WORK ORDER –
Take the lines from the beginning of the data below through the line holding "in zinc-blende ZnS**" and return exactly those.

::: DATASET EXTRACT
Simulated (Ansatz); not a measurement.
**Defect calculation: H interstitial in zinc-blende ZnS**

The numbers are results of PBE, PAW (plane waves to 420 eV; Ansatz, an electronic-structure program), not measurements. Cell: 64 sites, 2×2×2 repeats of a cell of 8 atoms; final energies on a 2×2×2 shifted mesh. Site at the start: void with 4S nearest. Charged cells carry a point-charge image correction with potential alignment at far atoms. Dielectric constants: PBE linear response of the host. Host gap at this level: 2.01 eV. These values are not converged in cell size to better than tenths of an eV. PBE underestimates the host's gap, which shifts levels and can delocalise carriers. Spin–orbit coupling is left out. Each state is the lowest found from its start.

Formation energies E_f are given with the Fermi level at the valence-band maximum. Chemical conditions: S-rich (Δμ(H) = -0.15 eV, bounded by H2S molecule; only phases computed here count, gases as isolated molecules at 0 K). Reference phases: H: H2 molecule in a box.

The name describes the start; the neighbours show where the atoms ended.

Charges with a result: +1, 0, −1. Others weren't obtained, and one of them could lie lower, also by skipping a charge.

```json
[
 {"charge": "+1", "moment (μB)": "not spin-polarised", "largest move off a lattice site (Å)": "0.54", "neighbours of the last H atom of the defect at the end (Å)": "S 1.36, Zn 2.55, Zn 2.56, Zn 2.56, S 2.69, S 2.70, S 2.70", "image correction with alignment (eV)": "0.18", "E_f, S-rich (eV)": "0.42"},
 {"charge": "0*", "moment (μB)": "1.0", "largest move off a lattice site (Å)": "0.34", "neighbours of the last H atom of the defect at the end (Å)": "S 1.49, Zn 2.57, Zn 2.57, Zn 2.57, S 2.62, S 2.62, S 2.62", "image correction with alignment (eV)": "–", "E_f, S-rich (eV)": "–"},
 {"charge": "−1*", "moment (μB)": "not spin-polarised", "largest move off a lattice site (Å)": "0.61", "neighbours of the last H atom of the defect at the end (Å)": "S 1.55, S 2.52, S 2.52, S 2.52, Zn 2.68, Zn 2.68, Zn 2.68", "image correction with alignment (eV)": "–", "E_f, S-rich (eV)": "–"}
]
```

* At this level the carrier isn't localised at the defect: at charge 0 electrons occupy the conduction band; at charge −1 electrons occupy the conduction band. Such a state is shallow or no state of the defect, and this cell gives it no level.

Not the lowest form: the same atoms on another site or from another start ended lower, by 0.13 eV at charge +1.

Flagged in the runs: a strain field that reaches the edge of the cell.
::::::

WRITTEN SOLUTION –
Simulated (Ansatz); not a measurement.
**Defect calculation: H interstitial in zinc-blende ZnS**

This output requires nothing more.